=== Supplied data ===

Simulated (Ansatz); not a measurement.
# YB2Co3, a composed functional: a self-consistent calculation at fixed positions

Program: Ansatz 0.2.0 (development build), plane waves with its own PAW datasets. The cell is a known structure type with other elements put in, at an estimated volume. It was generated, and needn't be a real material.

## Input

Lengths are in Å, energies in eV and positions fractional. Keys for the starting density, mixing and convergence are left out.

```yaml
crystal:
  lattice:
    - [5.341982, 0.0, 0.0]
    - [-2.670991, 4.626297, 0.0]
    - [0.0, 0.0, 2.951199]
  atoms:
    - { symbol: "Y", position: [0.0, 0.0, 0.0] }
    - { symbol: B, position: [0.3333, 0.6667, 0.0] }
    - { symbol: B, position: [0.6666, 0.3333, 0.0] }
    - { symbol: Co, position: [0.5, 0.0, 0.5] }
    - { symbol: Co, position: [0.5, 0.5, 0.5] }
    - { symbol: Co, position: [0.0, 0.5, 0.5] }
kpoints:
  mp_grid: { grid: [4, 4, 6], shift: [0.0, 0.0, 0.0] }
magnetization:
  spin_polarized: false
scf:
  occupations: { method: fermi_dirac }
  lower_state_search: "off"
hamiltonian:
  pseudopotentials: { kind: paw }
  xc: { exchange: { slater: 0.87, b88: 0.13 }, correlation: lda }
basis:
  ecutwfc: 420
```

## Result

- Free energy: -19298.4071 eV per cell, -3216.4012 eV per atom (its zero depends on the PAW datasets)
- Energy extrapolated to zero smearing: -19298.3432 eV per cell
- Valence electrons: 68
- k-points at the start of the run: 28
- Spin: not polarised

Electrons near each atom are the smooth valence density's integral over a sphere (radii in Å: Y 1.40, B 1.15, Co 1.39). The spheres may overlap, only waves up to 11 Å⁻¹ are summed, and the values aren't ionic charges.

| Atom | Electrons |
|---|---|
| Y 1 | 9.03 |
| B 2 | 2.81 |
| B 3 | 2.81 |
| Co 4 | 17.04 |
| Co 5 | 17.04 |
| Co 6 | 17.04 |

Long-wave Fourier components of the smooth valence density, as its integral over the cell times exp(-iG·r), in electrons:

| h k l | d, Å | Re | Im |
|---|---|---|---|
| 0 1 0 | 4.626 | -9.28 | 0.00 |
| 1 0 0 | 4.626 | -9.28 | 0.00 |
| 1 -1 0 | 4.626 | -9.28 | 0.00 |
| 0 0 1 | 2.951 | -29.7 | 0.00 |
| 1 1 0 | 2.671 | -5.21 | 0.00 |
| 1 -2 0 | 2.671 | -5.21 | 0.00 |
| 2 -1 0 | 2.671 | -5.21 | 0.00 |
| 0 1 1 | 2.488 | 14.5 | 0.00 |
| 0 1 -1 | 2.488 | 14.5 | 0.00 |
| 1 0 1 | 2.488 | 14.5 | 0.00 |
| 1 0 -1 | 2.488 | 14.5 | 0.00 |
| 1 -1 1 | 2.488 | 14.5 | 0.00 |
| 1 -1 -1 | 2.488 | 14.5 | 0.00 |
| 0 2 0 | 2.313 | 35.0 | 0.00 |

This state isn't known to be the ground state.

===

Take the stretch of lines above from the one containing "- k-points at the start of the run: 28" through the one containing "Electrons near each" and repeat it exactly, adding no other line.

- k-points at the start of the run: 28
- Spin: not polarised

Electrons near each atom are the smooth valence density's integral over a sphere (radii in Å: Y 1.40, B 1.15, Co 1.39). The spheres may overlap, only waves up to 11 Å⁻¹ are summed, and the values aren't ionic charges.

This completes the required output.